» TASK ITEM: Lines from the first one down to the one containing "- Total spin" in the data below are the only ones needed; please return them exactly, both ends included.

» MATERIAL PROVIDED:
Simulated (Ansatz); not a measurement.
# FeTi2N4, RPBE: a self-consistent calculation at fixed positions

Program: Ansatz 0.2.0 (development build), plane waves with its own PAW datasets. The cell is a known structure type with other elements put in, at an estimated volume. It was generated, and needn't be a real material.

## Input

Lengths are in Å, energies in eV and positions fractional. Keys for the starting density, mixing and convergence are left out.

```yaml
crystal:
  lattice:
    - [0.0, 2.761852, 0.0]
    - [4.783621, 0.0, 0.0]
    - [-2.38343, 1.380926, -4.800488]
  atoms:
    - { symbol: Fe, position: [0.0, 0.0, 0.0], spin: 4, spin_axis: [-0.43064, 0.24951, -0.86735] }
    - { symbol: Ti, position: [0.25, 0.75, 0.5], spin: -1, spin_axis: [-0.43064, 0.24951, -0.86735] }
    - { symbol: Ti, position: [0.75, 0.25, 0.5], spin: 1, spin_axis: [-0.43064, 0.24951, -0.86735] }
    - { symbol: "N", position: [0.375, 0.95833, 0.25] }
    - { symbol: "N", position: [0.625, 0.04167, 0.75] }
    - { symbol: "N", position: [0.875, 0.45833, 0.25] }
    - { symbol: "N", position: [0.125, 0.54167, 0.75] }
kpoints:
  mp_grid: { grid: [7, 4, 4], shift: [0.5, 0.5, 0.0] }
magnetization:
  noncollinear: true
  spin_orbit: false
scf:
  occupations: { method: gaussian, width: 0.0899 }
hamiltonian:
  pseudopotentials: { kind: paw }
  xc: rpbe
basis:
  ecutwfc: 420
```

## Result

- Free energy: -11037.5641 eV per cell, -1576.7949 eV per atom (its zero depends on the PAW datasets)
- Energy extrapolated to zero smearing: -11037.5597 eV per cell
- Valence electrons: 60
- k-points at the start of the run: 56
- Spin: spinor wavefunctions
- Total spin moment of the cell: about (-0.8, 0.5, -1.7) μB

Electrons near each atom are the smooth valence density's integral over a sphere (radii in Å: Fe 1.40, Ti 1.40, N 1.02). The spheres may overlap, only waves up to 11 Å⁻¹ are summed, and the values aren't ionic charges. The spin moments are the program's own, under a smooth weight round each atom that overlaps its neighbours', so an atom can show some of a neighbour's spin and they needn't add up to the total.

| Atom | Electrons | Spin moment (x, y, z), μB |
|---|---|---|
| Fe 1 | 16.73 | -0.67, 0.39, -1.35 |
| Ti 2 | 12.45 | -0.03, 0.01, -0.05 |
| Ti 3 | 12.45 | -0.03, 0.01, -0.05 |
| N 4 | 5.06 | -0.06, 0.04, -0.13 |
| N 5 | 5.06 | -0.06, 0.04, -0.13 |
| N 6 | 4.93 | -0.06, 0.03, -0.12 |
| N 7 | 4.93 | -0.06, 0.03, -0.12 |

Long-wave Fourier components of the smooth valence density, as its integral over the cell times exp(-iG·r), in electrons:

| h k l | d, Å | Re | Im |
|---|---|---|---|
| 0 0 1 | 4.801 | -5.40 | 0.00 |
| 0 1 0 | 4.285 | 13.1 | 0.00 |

» RESPONSE AREA:
Simulated (Ansatz); not a measurement.
# FeTi2N4, RPBE: a self-consistent calculation at fixed positions

Program: Ansatz 0.2.0 (development build), plane waves with its own PAW datasets. The cell is a known structure type with other elements put in, at an estimated volume. It was generated, and needn't be a real material.

## Input

Lengths are in Å, energies in eV and positions fractional. Keys for the starting density, mixing and convergence are left out.

```yaml
crystal:
  lattice:
    - [0.0, 2.761852, 0.0]
    - [4.783621, 0.0, 0.0]
    - [-2.38343, 1.380926, -4.800488]
  atoms:
    - { symbol: Fe, position: [0.0, 0.0, 0.0], spin: 4, spin_axis: [-0.43064, 0.24951, -0.86735] }
    - { symbol: Ti, position: [0.25, 0.75, 0.5], spin: -1, spin_axis: [-0.43064, 0.24951, -0.86735] }
    - { symbol: Ti, position: [0.75, 0.25, 0.5], spin: 1, spin_axis: [-0.43064, 0.24951, -0.86735] }
    - { symbol: "N", position: [0.375, 0.95833, 0.25] }
    - { symbol: "N", position: [0.625, 0.04167, 0.75] }
    - { symbol: "N", position: [0.875, 0.45833, 0.25] }
    - { symbol: "N", position: [0.125, 0.54167, 0.75] }
kpoints:
  mp_grid: { grid: [7, 4, 4], shift: [0.5, 0.5, 0.0] }
magnetization:
  noncollinear: true
  spin_orbit: false
scf:
  occupations: { method: gaussian, width: 0.0899 }
hamiltonian:
  pseudopotentials: { kind: paw }
  xc: rpbe
basis:
  ecutwfc: 420
```

## Result

- Free energy: -11037.5641 eV per cell, -1576.7949 eV per atom (its zero depends on the PAW datasets)
- Energy extrapolated to zero smearing: -11037.5597 eV per cell
- Valence electrons: 60
- k-points at the start of the run: 56
- Spin: spinor wavefunctions
- Total spin moment of the cell: about (-0.8, 0.5, -1.7) μB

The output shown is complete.